*** RECORDED INFORMATION ***
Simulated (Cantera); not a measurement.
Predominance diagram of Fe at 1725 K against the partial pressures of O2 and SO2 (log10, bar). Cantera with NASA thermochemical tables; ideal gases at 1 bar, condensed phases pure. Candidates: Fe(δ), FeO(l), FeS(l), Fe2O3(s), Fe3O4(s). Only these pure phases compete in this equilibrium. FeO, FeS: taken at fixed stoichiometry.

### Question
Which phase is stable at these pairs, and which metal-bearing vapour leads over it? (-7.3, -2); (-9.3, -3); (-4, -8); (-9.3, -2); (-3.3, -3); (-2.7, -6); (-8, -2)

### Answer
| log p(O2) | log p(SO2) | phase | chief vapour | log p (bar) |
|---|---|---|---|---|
*** End of RECORDED INFORMATION ***

> **BRIEF**
Give back every entry exactly.

> **EXERCISE OUTPUT**
Simulated (Cantera); not a measurement.
Predominance diagram of Fe at 1725 K against the partial pressures of O2 and SO2 (log10, bar). Cantera with NASA thermochemical tables; ideal gases at 1 bar, condensed phases pure. Candidates: Fe(δ), FeO(l), FeS(l), Fe2O3(s), Fe3O4(s). Only these pure phases compete in this equilibrium. FeO, FeS: taken at fixed stoichiometry.

### Question
Which phase is stable at these pairs, and which metal-bearing vapour leads over it? (-7.3, -2); (-9.3, -3); (-4, -8); (-9.3, -2); (-3.3, -3); (-2.7, -6); (-8, -2)

### Answer
| log p(O2) | log p(SO2) | phase | chief vapour | log p (bar) |
|---|---|---|---|---|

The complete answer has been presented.